(WORK REQUEST) Send back every line of the data exactly.

────────
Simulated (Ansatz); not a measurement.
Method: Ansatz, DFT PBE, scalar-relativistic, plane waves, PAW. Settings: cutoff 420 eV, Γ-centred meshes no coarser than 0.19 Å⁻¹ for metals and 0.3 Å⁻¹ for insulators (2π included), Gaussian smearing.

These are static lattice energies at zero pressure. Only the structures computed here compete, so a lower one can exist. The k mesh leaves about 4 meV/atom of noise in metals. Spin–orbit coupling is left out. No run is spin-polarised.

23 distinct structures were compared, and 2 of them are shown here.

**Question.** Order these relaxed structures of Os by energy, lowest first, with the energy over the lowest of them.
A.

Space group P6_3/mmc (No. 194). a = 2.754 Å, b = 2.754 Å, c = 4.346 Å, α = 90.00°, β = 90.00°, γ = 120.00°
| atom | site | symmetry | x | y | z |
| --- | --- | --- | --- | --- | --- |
────────

(PROBLEM SOLUTION)
Simulated (Ansatz); not a measurement.
Method: Ansatz, DFT PBE, scalar-relativistic, plane waves, PAW. Settings: cutoff 420 eV, Γ-centred meshes no coarser than 0.19 Å⁻¹ for metals and 0.3 Å⁻¹ for insulators (2π included), Gaussian smearing.

These are static lattice energies at zero pressure. Only the structures computed here compete, so a lower one can exist. The k mesh leaves about 4 meV/atom of noise in metals. Spin–orbit coupling is left out. No run is spin-polarised.

23 distinct structures were compared, and 2 of them are shown here.

**Question.** Order these relaxed structures of Os by energy, lowest first, with the energy over the lowest of them.
A.

Space group P6_3/mmc (No. 194). a = 2.754 Å, b = 2.754 Å, c = 4.346 Å, α = 90.00°, β = 90.00°, γ = 120.00°
| atom | site | symmetry | x | y | z |
| --- | --- | --- | --- | --- | --- |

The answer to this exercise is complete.